──────── DATASET ENTRIES ────────
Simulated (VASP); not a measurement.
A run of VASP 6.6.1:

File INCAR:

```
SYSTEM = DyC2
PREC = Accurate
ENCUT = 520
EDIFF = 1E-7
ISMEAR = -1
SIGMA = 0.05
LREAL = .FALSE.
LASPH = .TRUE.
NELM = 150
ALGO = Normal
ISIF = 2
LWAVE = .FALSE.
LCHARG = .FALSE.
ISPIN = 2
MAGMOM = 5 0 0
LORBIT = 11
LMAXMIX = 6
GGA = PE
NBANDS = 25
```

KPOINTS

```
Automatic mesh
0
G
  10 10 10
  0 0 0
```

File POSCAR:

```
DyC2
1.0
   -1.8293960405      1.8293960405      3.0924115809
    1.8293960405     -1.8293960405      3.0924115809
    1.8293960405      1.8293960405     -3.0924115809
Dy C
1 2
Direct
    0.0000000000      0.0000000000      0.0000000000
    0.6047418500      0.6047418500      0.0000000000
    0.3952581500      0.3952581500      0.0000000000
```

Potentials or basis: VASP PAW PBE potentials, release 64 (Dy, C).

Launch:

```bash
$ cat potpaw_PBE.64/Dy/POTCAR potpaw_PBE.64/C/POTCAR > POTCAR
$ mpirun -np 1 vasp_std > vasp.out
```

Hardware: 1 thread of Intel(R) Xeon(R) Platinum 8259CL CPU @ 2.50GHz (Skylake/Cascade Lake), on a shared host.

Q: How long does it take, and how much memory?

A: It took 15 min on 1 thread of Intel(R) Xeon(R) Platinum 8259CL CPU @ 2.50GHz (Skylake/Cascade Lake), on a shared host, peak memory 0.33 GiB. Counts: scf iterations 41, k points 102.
────────

WORK ITEM
Return, word for word, every line from the top of the entries down to the line that holds "Q: How long", both included.

TASK RESPONSE
Simulated (VASP); not a measurement.
A run of VASP 6.6.1:

File INCAR:

```
SYSTEM = DyC2
PREC = Accurate
ENCUT = 520
EDIFF = 1E-7
ISMEAR = -1
SIGMA = 0.05
LREAL = .FALSE.
LASPH = .TRUE.
NELM = 150
ALGO = Normal
ISIF = 2
LWAVE = .FALSE.
LCHARG = .FALSE.
ISPIN = 2
MAGMOM = 5 0 0
LORBIT = 11
LMAXMIX = 6
GGA = PE
NBANDS = 25
```

KPOINTS

```
Automatic mesh
0
G
  10 10 10
  0 0 0
```

File POSCAR:

```
DyC2
1.0
   -1.8293960405      1.8293960405      3.0924115809
    1.8293960405     -1.8293960405      3.0924115809
    1.8293960405      1.8293960405     -3.0924115809
Dy C
1 2
Direct
    0.0000000000      0.0000000000      0.0000000000
    0.6047418500      0.6047418500      0.0000000000
    0.3952581500      0.3952581500      0.0000000000
```

Potentials or basis: VASP PAW PBE potentials, release 64 (Dy, C).

Launch:

```bash
$ cat potpaw_PBE.64/Dy/POTCAR potpaw_PBE.64/C/POTCAR > POTCAR
$ mpirun -np 1 vasp_std > vasp.out
```

Hardware: 1 thread of Intel(R) Xeon(R) Platinum 8259CL CPU @ 2.50GHz (Skylake/Cascade Lake), on a shared host.

Q: How long does it take, and how much memory?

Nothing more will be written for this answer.